### Work task
Emit an exact copy of the lines running from the start of the records to the line containing "These are results", both included.

### Provided material
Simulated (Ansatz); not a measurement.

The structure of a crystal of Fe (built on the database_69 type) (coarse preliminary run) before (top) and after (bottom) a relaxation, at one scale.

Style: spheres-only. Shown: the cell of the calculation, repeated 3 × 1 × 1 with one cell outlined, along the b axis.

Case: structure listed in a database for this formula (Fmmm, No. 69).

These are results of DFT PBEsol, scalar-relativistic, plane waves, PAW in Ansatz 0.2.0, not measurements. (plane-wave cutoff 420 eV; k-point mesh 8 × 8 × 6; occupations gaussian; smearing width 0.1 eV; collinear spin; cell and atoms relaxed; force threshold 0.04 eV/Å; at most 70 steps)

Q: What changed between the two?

### Exercise answer
Simulated (Ansatz); not a measurement.

The structure of a crystal of Fe (built on the database_69 type) (coarse preliminary run) before (top) and after (bottom) a relaxation, at one scale.

Style: spheres-only. Shown: the cell of the calculation, repeated 3 × 1 × 1 with one cell outlined, along the b axis.

Case: structure listed in a database for this formula (Fmmm, No. 69).

These are results of DFT PBEsol, scalar-relativistic, plane waves, PAW in Ansatz 0.2.0, not measurements. (plane-wave cutoff 420 eV; k-point mesh 8 × 8 × 6; occupations gaussian; smearing width 0.1 eV; collinear spin; cell and atoms relaxed; force threshold 0.04 eV/Å; at most 70 steps)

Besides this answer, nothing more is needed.